• _Requirement_
Copy the listing exactly. Omit nothing.

• _Dataset content_
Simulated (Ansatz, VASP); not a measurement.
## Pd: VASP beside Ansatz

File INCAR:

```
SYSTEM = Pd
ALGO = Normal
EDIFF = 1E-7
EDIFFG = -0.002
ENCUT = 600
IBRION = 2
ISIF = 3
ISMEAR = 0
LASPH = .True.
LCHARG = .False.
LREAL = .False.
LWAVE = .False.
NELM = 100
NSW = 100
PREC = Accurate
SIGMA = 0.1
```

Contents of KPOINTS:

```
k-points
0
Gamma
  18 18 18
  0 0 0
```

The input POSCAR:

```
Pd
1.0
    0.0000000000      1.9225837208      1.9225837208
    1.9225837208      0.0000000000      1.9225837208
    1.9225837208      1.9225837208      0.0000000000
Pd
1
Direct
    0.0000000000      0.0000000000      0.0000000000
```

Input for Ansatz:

• _Exercise output_
Simulated (Ansatz, VASP); not a measurement.
## Pd: VASP beside Ansatz

File INCAR:

```
SYSTEM = Pd
ALGO = Normal
EDIFF = 1E-7
EDIFFG = -0.002
ENCUT = 600
IBRION = 2
ISIF = 3
ISMEAR = 0
LASPH = .True.
LCHARG = .False.
LREAL = .False.
LWAVE = .False.
NELM = 100
NSW = 100
PREC = Accurate
SIGMA = 0.1
```

Contents of KPOINTS:

```
k-points
0
Gamma
  18 18 18
  0 0 0
```

The input POSCAR:

```
Pd
1.0
    0.0000000000      1.9225837208      1.9225837208
    1.9225837208      0.0000000000      1.9225837208
    1.9225837208      1.9225837208      0.0000000000
Pd
1
Direct
    0.0000000000      0.0000000000      0.0000000000
```

Input for Ansatz:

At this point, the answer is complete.